## DATA PROVIDED

# # # #

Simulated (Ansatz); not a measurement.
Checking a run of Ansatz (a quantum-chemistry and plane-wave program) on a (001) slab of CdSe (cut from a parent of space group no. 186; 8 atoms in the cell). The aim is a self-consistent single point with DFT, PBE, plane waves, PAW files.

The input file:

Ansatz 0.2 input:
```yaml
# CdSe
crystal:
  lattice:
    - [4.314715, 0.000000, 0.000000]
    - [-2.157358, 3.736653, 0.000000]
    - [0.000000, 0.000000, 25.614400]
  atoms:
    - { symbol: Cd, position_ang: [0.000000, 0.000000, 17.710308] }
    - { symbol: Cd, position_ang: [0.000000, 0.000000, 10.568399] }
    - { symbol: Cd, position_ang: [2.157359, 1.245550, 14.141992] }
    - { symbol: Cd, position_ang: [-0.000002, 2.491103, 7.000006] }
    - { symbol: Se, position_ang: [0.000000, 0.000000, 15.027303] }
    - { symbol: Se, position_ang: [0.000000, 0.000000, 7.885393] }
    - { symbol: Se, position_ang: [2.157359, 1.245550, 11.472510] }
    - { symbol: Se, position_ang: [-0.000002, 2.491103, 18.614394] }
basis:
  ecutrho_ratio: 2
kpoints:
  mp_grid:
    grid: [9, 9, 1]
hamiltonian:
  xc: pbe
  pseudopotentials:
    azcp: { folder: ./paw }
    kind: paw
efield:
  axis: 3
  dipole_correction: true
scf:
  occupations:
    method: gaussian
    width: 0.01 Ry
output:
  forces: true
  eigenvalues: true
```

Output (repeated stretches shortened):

# # # #

## BRIEF
Would you copy, word for word, only the lines from the start of the listing to the one that contains "Checking a run", both included?

## TASK RESULT
Simulated (Ansatz); not a measurement.
Checking a run of Ansatz (a quantum-chemistry and plane-wave program) on a (001) slab of CdSe (cut from a parent of space group no. 186; 8 atoms in the cell). The aim is a self-consistent single point with DFT, PBE, plane waves, PAW files.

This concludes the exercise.